━━━━━━━━━━━━━━━━━━━━
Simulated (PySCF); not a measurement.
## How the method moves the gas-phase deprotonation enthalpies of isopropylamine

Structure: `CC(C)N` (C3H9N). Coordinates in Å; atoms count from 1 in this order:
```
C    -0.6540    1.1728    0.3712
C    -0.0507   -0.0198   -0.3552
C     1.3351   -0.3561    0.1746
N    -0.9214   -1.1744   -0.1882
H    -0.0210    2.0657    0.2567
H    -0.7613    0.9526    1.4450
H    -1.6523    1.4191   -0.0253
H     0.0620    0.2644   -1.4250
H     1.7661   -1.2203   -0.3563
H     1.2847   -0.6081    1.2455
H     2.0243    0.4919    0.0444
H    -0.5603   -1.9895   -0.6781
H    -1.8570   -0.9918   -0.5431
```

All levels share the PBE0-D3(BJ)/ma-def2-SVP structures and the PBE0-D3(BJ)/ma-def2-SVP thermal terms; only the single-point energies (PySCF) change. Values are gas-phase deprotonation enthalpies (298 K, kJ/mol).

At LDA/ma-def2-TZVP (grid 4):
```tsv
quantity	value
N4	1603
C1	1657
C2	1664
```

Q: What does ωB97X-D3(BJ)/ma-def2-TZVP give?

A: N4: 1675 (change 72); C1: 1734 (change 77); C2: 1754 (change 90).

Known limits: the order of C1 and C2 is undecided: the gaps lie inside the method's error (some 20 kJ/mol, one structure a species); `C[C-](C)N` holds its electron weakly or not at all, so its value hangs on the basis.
━━━━━━━━━━━━━━━━━━━━

* Work task *
Beginning at the first line of the records, retype exactly every line up to and including the one with "A: N4: 1675".

* Task result *
Simulated (PySCF); not a measurement.
## How the method moves the gas-phase deprotonation enthalpies of isopropylamine

Structure: `CC(C)N` (C3H9N). Coordinates in Å; atoms count from 1 in this order:
```
C    -0.6540    1.1728    0.3712
C    -0.0507   -0.0198   -0.3552
C     1.3351   -0.3561    0.1746
N    -0.9214   -1.1744   -0.1882
H    -0.0210    2.0657    0.2567
H    -0.7613    0.9526    1.4450
H    -1.6523    1.4191   -0.0253
H     0.0620    0.2644   -1.4250
H     1.7661   -1.2203   -0.3563
H     1.2847   -0.6081    1.2455
H     2.0243    0.4919    0.0444
H    -0.5603   -1.9895   -0.6781
H    -1.8570   -0.9918   -0.5431
```

All levels share the PBE0-D3(BJ)/ma-def2-SVP structures and the PBE0-D3(BJ)/ma-def2-SVP thermal terms; only the single-point energies (PySCF) change. Values are gas-phase deprotonation enthalpies (298 K, kJ/mol).

At LDA/ma-def2-TZVP (grid 4):
```tsv
quantity	value
N4	1603
C1	1657
C2	1664
```

Q: What does ωB97X-D3(BJ)/ma-def2-TZVP give?

A: N4: 1675 (change 72); C1: 1734 (change 77); C2: 1754 (change 90).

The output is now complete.